§ STORED DATA:
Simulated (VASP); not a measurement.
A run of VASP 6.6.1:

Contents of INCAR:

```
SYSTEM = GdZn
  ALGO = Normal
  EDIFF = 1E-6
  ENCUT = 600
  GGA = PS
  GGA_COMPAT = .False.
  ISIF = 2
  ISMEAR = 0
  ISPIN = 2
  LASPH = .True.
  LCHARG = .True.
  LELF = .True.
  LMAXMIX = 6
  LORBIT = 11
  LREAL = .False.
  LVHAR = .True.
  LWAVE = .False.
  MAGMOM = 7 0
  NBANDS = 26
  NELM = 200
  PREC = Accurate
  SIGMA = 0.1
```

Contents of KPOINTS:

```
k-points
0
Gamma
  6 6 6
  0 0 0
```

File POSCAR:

§ ASSIGNMENT:
Type out the full listing again, exactly as given.

§ EXERCISE RESPONSE:
Simulated (VASP); not a measurement.
A run of VASP 6.6.1:

Contents of INCAR:

```
SYSTEM = GdZn
  ALGO = Normal
  EDIFF = 1E-6
  ENCUT = 600
  GGA = PS
  GGA_COMPAT = .False.
  ISIF = 2
  ISMEAR = 0
  ISPIN = 2
  LASPH = .True.
  LCHARG = .True.
  LELF = .True.
  LMAXMIX = 6
  LORBIT = 11
  LREAL = .False.
  LVHAR = .True.
  LWAVE = .False.
  MAGMOM = 7 0
  NBANDS = 26
  NELM = 200
  PREC = Accurate
  SIGMA = 0.1
```

Contents of KPOINTS:

```
k-points
0
Gamma
  6 6 6
  0 0 0
```

File POSCAR:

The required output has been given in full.